### Action item
Set down exactly the lines of the records from the top to the line containing "The results are computed with CP2K 2026.2."; include both.

### Data extracts
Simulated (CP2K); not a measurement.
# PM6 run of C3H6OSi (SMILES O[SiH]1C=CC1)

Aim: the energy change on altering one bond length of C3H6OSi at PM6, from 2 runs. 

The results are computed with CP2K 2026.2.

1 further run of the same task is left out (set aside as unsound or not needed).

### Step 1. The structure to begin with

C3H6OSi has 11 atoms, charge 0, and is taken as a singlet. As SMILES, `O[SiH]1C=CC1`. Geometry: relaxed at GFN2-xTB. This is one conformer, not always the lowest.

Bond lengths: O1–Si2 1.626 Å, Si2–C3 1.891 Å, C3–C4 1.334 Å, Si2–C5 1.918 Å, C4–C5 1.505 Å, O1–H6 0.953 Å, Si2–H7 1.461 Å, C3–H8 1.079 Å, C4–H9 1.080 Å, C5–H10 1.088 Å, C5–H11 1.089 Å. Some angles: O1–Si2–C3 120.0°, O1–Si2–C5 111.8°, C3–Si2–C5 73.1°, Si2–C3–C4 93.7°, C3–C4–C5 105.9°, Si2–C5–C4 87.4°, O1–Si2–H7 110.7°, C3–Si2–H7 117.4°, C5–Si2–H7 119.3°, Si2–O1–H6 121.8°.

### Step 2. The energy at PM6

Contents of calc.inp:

### Reply
Simulated (CP2K); not a measurement.
# PM6 run of C3H6OSi (SMILES O[SiH]1C=CC1)

Aim: the energy change on altering one bond length of C3H6OSi at PM6, from 2 runs. 

The results are computed with CP2K 2026.2.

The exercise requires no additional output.